Provided data →
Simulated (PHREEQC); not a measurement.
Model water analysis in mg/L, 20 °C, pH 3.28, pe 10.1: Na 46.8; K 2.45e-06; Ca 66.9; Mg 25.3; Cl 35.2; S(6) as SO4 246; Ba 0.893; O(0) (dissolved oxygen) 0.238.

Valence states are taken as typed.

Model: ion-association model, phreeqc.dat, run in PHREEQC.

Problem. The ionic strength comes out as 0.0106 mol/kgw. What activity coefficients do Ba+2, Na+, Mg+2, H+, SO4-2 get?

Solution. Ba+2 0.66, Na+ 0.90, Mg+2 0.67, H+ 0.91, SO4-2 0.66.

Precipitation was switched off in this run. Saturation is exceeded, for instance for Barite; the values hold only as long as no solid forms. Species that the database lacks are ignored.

Required action →
The response should be the listing above, limited to the lines between the one holding "Valence states are taken as typed." and the one holding "Solution. Ba+2 0.66, Na+", inclusive, reproduced exactly.

Written answer →
Valence states are taken as typed.

Model: ion-association model, phreeqc.dat, run in PHREEQC.

Problem. The ionic strength comes out as 0.0106 mol/kgw. What activity coefficients do Ba+2, Na+, Mg+2, H+, SO4-2 get?

Solution. Ba+2 0.66, Na+ 0.90, Mg+2 0.67, H+ 0.91, SO4-2 0.66.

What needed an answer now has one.